== DATA LISTING ==
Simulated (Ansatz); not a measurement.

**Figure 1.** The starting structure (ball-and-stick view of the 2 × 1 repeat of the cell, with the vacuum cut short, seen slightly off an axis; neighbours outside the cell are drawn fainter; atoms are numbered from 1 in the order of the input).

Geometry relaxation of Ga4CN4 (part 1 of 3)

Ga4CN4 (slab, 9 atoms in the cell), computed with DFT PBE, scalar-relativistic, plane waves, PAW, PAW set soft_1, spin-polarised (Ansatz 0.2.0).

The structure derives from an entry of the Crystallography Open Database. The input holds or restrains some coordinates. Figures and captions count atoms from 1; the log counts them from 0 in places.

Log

== ACTIVITY ==
Please reply with an exact copy of the lines above, starting at the first and ending at the line that holds "The structure derives".

== WRITTEN ANSWER ==
Simulated (Ansatz); not a measurement.

**Figure 1.** The starting structure (ball-and-stick view of the 2 × 1 repeat of the cell, with the vacuum cut short, seen slightly off an axis; neighbours outside the cell are drawn fainter; atoms are numbered from 1 in the order of the input).

Geometry relaxation of Ga4CN4 (part 1 of 3)

Ga4CN4 (slab, 9 atoms in the cell), computed with DFT PBE, scalar-relativistic, plane waves, PAW, PAW set soft_1, spin-polarised (Ansatz 0.2.0).

The structure derives from an entry of the Crystallography Open Database. The input holds or restrains some coordinates. Figures and captions count atoms from 1; the log counts them from 0 in places.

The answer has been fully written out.